__________

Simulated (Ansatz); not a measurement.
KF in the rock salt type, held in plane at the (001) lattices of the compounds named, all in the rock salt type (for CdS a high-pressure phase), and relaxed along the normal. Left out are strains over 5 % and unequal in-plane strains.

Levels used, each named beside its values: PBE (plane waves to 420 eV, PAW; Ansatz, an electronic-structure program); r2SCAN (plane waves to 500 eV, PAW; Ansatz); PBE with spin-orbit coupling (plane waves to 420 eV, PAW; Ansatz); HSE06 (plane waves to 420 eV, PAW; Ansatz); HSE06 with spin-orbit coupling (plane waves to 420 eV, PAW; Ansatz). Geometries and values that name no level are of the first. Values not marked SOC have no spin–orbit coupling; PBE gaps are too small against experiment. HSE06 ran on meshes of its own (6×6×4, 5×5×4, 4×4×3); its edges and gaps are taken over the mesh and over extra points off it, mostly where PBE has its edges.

__________

**Task item**:
Reproduce the full set of entries above exactly, without dropping a line.

**Exercise answer**:
Simulated (Ansatz); not a measurement.
KF in the rock salt type, held in plane at the (001) lattices of the compounds named, all in the rock salt type (for CdS a high-pressure phase), and relaxed along the normal. Left out are strains over 5 % and unequal in-plane strains.

Levels used, each named beside its values: PBE (plane waves to 420 eV, PAW; Ansatz, an electronic-structure program); r2SCAN (plane waves to 500 eV, PAW; Ansatz); PBE with spin-orbit coupling (plane waves to 420 eV, PAW; Ansatz); HSE06 (plane waves to 420 eV, PAW; Ansatz); HSE06 with spin-orbit coupling (plane waves to 420 eV, PAW; Ansatz). Geometries and values that name no level are of the first. Values not marked SOC have no spin–orbit coupling; PBE gaps are too small against experiment. HSE06 ran on meshes of its own (6×6×4, 5×5×4, 4×4×3); its edges and gaps are taken over the mesh and over extra points off it, mostly where PBE has its edges.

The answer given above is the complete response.